#### STUDY MATERIAL:
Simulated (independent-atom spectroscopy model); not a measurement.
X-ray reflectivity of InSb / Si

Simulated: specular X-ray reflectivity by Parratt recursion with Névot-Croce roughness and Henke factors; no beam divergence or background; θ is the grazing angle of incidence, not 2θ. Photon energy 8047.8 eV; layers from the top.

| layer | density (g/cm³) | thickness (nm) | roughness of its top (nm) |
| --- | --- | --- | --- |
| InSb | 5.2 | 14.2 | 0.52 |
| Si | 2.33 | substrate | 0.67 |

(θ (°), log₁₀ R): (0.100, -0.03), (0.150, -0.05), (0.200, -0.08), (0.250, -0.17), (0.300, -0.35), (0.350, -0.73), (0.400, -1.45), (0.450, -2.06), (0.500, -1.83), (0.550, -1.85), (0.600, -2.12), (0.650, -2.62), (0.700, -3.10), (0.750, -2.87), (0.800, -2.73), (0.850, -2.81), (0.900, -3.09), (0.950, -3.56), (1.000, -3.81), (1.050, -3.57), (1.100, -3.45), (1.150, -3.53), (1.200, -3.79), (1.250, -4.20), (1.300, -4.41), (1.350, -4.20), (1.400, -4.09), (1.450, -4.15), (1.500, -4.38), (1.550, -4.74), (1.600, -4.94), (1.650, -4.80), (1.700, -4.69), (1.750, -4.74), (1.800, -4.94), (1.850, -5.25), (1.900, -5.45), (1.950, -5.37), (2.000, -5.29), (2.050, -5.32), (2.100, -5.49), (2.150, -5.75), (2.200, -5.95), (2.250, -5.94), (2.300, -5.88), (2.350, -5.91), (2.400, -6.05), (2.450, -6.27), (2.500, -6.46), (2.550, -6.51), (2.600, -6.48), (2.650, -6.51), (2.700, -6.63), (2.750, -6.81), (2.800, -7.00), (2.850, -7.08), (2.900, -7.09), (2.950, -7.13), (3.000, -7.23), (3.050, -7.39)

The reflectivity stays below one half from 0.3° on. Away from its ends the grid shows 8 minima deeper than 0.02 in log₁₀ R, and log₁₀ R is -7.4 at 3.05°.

#### WORK ITEM:
Write the lines again exactly, from the first line of the material above to the line that includes "substrate | 0.67 |", both included. Leave out all the rest.

#### EXPECTED ANSWER:
Simulated (independent-atom spectroscopy model); not a measurement.
X-ray reflectivity of InSb / Si

Simulated: specular X-ray reflectivity by Parratt recursion with Névot-Croce roughness and Henke factors; no beam divergence or background; θ is the grazing angle of incidence, not 2θ. Photon energy 8047.8 eV; layers from the top.

| layer | density (g/cm³) | thickness (nm) | roughness of its top (nm) |
| --- | --- | --- | --- |
| InSb | 5.2 | 14.2 | 0.52 |
| Si | 2.33 | substrate | 0.67 |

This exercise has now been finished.